Give the records again in full, exactly as written.

[DATA Boundary: Start]

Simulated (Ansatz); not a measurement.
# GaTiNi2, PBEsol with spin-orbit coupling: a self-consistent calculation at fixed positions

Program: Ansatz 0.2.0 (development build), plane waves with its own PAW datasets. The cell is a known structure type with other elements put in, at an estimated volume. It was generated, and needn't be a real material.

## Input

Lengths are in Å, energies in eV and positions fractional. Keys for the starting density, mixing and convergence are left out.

[DATA Boundary: End]

* **ANSWER SECTION**:
Simulated (Ansatz); not a measurement.
# GaTiNi2, PBEsol with spin-orbit coupling: a self-consistent calculation at fixed positions

Program: Ansatz 0.2.0 (development build), plane waves with its own PAW datasets. The cell is a known structure type with other elements put in, at an estimated volume. It was generated, and needn't be a real material.

## Input

Lengths are in Å, energies in eV and positions fractional. Keys for the starting density, mixing and convergence are left out.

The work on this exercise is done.